+++ Recorded data

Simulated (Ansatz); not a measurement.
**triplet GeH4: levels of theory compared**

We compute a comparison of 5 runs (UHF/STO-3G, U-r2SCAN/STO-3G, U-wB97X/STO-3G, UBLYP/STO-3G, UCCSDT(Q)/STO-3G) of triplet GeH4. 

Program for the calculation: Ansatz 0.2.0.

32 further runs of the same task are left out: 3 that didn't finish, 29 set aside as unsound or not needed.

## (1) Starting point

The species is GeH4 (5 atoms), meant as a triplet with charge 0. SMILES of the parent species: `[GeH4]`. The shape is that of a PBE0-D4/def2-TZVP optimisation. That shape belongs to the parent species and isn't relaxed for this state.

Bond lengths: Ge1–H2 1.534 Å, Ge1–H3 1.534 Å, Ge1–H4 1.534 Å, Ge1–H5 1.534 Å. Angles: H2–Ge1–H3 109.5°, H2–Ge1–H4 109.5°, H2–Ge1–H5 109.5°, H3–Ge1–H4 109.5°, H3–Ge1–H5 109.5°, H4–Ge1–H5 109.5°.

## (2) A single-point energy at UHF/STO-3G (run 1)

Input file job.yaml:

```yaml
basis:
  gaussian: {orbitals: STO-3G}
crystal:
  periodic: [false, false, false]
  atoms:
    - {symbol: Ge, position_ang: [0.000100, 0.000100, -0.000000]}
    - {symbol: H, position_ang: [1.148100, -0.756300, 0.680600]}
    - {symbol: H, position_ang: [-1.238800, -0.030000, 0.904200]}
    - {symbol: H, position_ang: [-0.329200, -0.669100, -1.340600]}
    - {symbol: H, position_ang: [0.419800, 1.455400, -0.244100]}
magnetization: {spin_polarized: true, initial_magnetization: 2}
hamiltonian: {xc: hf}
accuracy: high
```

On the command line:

++++++

Requirement.
Begin at the line above that has "## (1) Starting point" and stop after the line that has "The species is", copying each line exactly and adding nothing else.

Written reply.
## (1) Starting point

The species is GeH4 (5 atoms), meant as a triplet with charge 0. SMILES of the parent species: `[GeH4]`. The shape is that of a PBE0-D4/def2-TZVP optimisation. That shape belongs to the parent species and isn't relaxed for this state.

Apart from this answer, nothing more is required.